**Activity:** The complete listing below should be transcribed precisely.

▼

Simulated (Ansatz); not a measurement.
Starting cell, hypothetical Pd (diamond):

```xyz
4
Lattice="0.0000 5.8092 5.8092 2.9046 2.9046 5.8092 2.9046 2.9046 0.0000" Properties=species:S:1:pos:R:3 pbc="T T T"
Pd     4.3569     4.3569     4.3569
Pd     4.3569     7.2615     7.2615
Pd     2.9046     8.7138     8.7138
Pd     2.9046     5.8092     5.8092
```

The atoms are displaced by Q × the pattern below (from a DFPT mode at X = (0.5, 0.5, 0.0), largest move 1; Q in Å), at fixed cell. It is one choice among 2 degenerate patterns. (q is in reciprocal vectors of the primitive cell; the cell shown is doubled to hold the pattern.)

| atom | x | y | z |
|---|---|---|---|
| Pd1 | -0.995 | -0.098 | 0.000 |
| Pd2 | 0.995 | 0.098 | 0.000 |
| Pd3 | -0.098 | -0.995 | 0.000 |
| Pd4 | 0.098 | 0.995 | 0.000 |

▲

**Reply:**
Simulated (Ansatz); not a measurement.
Starting cell, hypothetical Pd (diamond):

```xyz
4
Lattice="0.0000 5.8092 5.8092 2.9046 2.9046 5.8092 2.9046 2.9046 0.0000" Properties=species:S:1:pos:R:3 pbc="T T T"
Pd     4.3569     4.3569     4.3569
Pd     4.3569     7.2615     7.2615
Pd     2.9046     8.7138     8.7138
Pd     2.9046     5.8092     5.8092
```

The atoms are displaced by Q × the pattern below (from a DFPT mode at X = (0.5, 0.5, 0.0), largest move 1; Q in Å), at fixed cell. It is one choice among 2 degenerate patterns. (q is in reciprocal vectors of the primitive cell; the cell shown is doubled to hold the pattern.)

| atom | x | y | z |
|---|---|---|---|
| Pd1 | -0.995 | -0.098 | 0.000 |
| Pd2 | 0.995 | 0.098 | 0.000 |
| Pd3 | -0.098 | -0.995 | 0.000 |
| Pd4 | 0.098 | 0.995 | 0.000 |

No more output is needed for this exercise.